*Information*.
Content starts

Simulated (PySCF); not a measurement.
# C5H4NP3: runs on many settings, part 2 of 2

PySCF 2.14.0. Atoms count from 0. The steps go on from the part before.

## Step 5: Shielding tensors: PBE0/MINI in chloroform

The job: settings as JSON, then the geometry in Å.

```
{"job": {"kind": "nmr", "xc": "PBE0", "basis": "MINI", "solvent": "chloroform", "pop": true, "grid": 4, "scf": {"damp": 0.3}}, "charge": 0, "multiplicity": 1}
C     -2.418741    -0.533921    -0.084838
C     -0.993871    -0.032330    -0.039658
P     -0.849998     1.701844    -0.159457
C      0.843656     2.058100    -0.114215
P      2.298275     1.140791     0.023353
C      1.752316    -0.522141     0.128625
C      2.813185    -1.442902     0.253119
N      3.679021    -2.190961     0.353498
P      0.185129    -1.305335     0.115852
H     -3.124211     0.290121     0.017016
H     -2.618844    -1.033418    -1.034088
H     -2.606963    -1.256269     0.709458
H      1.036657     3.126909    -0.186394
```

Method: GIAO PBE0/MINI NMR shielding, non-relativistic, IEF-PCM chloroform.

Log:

Content ends

*Task item*.
Restate verbatim the first line above and all lines after it through the line containing "Method: GIAO PBE0/MINI"; omit the rest.

*Response*.
Simulated (PySCF); not a measurement.
# C5H4NP3: runs on many settings, part 2 of 2

PySCF 2.14.0. Atoms count from 0. The steps go on from the part before.

## Step 5: Shielding tensors: PBE0/MINI in chloroform

The job: settings as JSON, then the geometry in Å.

```
{"job": {"kind": "nmr", "xc": "PBE0", "basis": "MINI", "solvent": "chloroform", "pop": true, "grid": 4, "scf": {"damp": 0.3}}, "charge": 0, "multiplicity": 1}
C     -2.418741    -0.533921    -0.084838
C     -0.993871    -0.032330    -0.039658
P     -0.849998     1.701844    -0.159457
C      0.843656     2.058100    -0.114215
P      2.298275     1.140791     0.023353
C      1.752316    -0.522141     0.128625
C      2.813185    -1.442902     0.253119
N      3.679021    -2.190961     0.353498
P      0.185129    -1.305335     0.115852
H     -3.124211     0.290121     0.017016
H     -2.618844    -1.033418    -1.034088
H     -2.606963    -1.256269     0.709458
H      1.036657     3.126909    -0.186394
```

Method: GIAO PBE0/MINI NMR shielding, non-relativistic, IEF-PCM chloroform.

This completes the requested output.